* **Data excerpts**:
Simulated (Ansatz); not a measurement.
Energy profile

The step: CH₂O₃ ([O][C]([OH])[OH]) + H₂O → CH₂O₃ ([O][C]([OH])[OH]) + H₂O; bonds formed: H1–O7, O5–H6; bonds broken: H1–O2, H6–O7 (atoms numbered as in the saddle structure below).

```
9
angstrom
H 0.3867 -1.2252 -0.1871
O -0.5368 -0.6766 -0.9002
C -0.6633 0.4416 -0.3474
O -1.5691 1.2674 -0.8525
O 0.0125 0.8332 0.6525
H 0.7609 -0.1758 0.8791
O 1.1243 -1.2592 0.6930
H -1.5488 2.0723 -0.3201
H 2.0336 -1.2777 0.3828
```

* **Brief**: Your answer should be the data above, retyped in full and unaltered.

* **Your solution**:
Simulated (Ansatz); not a measurement.
Energy profile

The step: CH₂O₃ ([O][C]([OH])[OH]) + H₂O → CH₂O₃ ([O][C]([OH])[OH]) + H₂O; bonds formed: H1–O7, O5–H6; bonds broken: H1–O2, H6–O7 (atoms numbered as in the saddle structure below).

```
9
angstrom
H 0.3867 -1.2252 -0.1871
O -0.5368 -0.6766 -0.9002
C -0.6633 0.4416 -0.3474
O -1.5691 1.2674 -0.8525
O 0.0125 0.8332 0.6525
H 0.7609 -0.1758 0.8791
O 1.1243 -1.2592 0.6930
H -1.5488 2.0723 -0.3201
H 2.0336 -1.2777 0.3828
```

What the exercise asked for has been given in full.